= Beginning of Section =
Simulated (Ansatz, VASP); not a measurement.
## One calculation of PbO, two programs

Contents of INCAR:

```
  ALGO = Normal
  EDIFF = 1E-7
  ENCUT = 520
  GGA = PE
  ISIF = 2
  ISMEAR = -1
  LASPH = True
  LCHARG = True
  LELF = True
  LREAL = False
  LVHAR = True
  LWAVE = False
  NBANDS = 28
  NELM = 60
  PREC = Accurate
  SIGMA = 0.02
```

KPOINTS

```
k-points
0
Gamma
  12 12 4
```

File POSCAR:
= End of Section =

(WORK TASK) Nothing is to be left out; reproduce each record exactly.

(YOUR SOLUTION)
Simulated (Ansatz, VASP); not a measurement.
## One calculation of PbO, two programs

Contents of INCAR:

```
  ALGO = Normal
  EDIFF = 1E-7
  ENCUT = 520
  GGA = PE
  ISIF = 2
  ISMEAR = -1
  LASPH = True
  LCHARG = True
  LELF = True
  LREAL = False
  LVHAR = True
  LWAVE = False
  NBANDS = 28
  NELM = 60
  PREC = Accurate
  SIGMA = 0.02
```

KPOINTS

```
k-points
0
Gamma
  12 12 4
```

File POSCAR:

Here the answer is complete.